• [Action item]:
Will you return, word for word, only the lines from the top of the data below down to and including the one with "Q: Work out"?

== Given records

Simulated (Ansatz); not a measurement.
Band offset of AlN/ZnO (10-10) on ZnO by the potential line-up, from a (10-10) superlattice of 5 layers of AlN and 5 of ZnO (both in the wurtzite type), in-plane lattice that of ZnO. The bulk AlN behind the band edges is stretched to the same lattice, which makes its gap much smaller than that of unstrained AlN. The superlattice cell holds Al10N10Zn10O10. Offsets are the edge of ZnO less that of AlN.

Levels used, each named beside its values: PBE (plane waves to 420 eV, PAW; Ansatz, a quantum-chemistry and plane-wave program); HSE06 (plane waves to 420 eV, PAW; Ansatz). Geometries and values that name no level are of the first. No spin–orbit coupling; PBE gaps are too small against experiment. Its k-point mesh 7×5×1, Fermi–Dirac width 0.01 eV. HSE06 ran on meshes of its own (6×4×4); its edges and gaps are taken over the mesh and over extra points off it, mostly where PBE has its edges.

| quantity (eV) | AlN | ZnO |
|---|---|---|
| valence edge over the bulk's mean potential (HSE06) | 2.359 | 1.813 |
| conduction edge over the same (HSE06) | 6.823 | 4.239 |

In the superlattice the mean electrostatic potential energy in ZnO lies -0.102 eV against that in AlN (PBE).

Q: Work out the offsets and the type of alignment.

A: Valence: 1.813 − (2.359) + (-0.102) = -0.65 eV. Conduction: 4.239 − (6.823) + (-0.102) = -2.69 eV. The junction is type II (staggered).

====

• [Task output]:
Simulated (Ansatz); not a measurement.
Band offset of AlN/ZnO (10-10) on ZnO by the potential line-up, from a (10-10) superlattice of 5 layers of AlN and 5 of ZnO (both in the wurtzite type), in-plane lattice that of ZnO. The bulk AlN behind the band edges is stretched to the same lattice, which makes its gap much smaller than that of unstrained AlN. The superlattice cell holds Al10N10Zn10O10. Offsets are the edge of ZnO less that of AlN.

Levels used, each named beside its values: PBE (plane waves to 420 eV, PAW; Ansatz, a quantum-chemistry and plane-wave program); HSE06 (plane waves to 420 eV, PAW; Ansatz). Geometries and values that name no level are of the first. No spin–orbit coupling; PBE gaps are too small against experiment. Its k-point mesh 7×5×1, Fermi–Dirac width 0.01 eV. HSE06 ran on meshes of its own (6×4×4); its edges and gaps are taken over the mesh and over extra points off it, mostly where PBE has its edges.

| quantity (eV) | AlN | ZnO |
|---|---|---|
| valence edge over the bulk's mean potential (HSE06) | 2.359 | 1.813 |
| conduction edge over the same (HSE06) | 6.823 | 4.239 |

In the superlattice the mean electrostatic potential energy in ZnO lies -0.102 eV against that in AlN (PBE).

Q: Work out the offsets and the type of alignment.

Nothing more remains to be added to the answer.